*** Opening LISTED ENTRIES ***

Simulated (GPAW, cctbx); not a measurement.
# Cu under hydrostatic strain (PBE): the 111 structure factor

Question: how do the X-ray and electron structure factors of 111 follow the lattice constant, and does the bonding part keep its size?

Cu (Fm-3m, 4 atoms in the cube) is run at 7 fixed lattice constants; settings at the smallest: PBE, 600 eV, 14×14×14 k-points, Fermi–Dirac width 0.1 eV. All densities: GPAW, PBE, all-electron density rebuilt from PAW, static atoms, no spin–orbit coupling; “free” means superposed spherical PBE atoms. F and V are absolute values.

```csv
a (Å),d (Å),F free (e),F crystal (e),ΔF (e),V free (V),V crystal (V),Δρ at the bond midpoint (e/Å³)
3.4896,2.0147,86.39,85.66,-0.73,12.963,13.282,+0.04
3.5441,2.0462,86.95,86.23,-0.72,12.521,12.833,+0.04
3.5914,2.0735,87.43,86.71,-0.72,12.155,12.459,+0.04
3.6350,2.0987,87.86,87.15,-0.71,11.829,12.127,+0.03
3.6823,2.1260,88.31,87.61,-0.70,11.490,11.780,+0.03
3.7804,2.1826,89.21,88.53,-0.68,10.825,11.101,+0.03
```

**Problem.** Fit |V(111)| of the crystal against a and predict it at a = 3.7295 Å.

*** Closing LISTED ENTRIES ***

- **REQUIREMENT**: Exactly as shown above, return all of the entries.

- **WRITTEN REPLY**:
Simulated (GPAW, cctbx); not a measurement.
# Cu under hydrostatic strain (PBE): the 111 structure factor

Question: how do the X-ray and electron structure factors of 111 follow the lattice constant, and does the bonding part keep its size?

Cu (Fm-3m, 4 atoms in the cube) is run at 7 fixed lattice constants; settings at the smallest: PBE, 600 eV, 14×14×14 k-points, Fermi–Dirac width 0.1 eV. All densities: GPAW, PBE, all-electron density rebuilt from PAW, static atoms, no spin–orbit coupling; “free” means superposed spherical PBE atoms. F and V are absolute values.

```csv
a (Å),d (Å),F free (e),F crystal (e),ΔF (e),V free (V),V crystal (V),Δρ at the bond midpoint (e/Å³)
3.4896,2.0147,86.39,85.66,-0.73,12.963,13.282,+0.04
3.5441,2.0462,86.95,86.23,-0.72,12.521,12.833,+0.04
3.5914,2.0735,87.43,86.71,-0.72,12.155,12.459,+0.04
3.6350,2.0987,87.86,87.15,-0.71,11.829,12.127,+0.03
3.6823,2.1260,88.31,87.61,-0.70,11.490,11.780,+0.03
3.7804,2.1826,89.21,88.53,-0.68,10.825,11.101,+0.03
```

**Problem.** Fit |V(111)| of the crystal against a and predict it at a = 3.7295 Å.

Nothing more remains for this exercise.